### TASK ITEM
Reproduce the data, keeping every word exactly as it is.

### RECORDED DATA
• • • • •

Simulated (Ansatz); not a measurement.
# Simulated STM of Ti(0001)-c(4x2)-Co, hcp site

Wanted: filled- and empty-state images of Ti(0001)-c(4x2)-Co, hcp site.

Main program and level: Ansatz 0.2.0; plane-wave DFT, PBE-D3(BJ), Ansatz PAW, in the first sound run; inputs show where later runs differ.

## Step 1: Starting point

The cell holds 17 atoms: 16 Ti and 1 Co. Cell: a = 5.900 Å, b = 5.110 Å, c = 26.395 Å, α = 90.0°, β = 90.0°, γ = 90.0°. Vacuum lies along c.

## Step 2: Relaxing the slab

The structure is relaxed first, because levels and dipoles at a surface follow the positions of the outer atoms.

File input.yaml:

• • • • •

### EXERCISE SOLUTION
Simulated (Ansatz); not a measurement.
# Simulated STM of Ti(0001)-c(4x2)-Co, hcp site

Wanted: filled- and empty-state images of Ti(0001)-c(4x2)-Co, hcp site.

Main program and level: Ansatz 0.2.0; plane-wave DFT, PBE-D3(BJ), Ansatz PAW, in the first sound run; inputs show where later runs differ.

## Step 1: Starting point

The cell holds 17 atoms: 16 Ti and 1 Co. Cell: a = 5.900 Å, b = 5.110 Å, c = 26.395 Å, α = 90.0°, β = 90.0°, γ = 90.0°. Vacuum lies along c.

## Step 2: Relaxing the slab

The structure is relaxed first, because levels and dipoles at a surface follow the positions of the outer atoms.

File input.yaml:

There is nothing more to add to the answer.